Data supplied:
-*-

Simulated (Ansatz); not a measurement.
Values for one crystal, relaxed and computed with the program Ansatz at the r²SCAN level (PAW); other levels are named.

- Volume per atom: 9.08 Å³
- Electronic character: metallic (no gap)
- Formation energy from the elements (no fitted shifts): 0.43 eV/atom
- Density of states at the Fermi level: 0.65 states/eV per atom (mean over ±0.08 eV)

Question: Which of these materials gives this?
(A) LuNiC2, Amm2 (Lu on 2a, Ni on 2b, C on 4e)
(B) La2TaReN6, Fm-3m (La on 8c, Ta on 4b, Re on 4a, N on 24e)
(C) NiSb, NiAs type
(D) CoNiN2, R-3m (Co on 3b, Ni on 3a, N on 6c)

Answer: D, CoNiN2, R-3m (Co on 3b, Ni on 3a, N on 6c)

-*-

Work request: All of the records must be repeated exactly.

Task solution:
Simulated (Ansatz); not a measurement.
Values for one crystal, relaxed and computed with the program Ansatz at the r²SCAN level (PAW); other levels are named.

- Volume per atom: 9.08 Å³
- Electronic character: metallic (no gap)
- Formation energy from the elements (no fitted shifts): 0.43 eV/atom
- Density of states at the Fermi level: 0.65 states/eV per atom (mean over ±0.08 eV)

Question: Which of these materials gives this?
(A) LuNiC2, Amm2 (Lu on 2a, Ni on 2b, C on 4e)
(B) La2TaReN6, Fm-3m (La on 8c, Ta on 4b, Re on 4a, N on 24e)
(C) NiSb, NiAs type
(D) CoNiN2, R-3m (Co on 3b, Ni on 3a, N on 6c)

Answer: D, CoNiN2, R-3m (Co on 3b, Ni on 3a, N on 6c)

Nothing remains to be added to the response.